╭─ EXTRACTED MATERIAL

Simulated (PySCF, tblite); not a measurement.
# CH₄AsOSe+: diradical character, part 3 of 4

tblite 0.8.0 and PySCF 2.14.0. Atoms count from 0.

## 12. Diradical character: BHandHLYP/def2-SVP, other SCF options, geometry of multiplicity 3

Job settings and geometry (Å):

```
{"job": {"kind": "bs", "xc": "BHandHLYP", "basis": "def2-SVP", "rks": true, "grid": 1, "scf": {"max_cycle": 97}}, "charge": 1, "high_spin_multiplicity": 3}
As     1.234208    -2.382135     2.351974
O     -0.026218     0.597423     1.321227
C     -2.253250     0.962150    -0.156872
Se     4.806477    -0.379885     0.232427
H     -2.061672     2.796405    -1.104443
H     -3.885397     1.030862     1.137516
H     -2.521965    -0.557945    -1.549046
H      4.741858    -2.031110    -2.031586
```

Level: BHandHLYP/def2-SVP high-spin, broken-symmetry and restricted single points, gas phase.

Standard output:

╰─

WORK ITEM: What is needed is every line from the start of the entries through the line containing "Level: BHandHLYP/def2-SVP high-spin, broken-symmetry", returned word for word and nothing else.

ANSWER SPACE:
Simulated (PySCF, tblite); not a measurement.
# CH₄AsOSe+: diradical character, part 3 of 4

tblite 0.8.0 and PySCF 2.14.0. Atoms count from 0.

## 12. Diradical character: BHandHLYP/def2-SVP, other SCF options, geometry of multiplicity 3

Job settings and geometry (Å):

```
{"job": {"kind": "bs", "xc": "BHandHLYP", "basis": "def2-SVP", "rks": true, "grid": 1, "scf": {"max_cycle": 97}}, "charge": 1, "high_spin_multiplicity": 3}
As     1.234208    -2.382135     2.351974
O     -0.026218     0.597423     1.321227
C     -2.253250     0.962150    -0.156872
Se     4.806477    -0.379885     0.232427
H     -2.061672     2.796405    -1.104443
H     -3.885397     1.030862     1.137516
H     -2.521965    -0.557945    -1.549046
H      4.741858    -2.031110    -2.031586
```

Level: BHandHLYP/def2-SVP high-spin, broken-symmetry and restricted single points, gas phase.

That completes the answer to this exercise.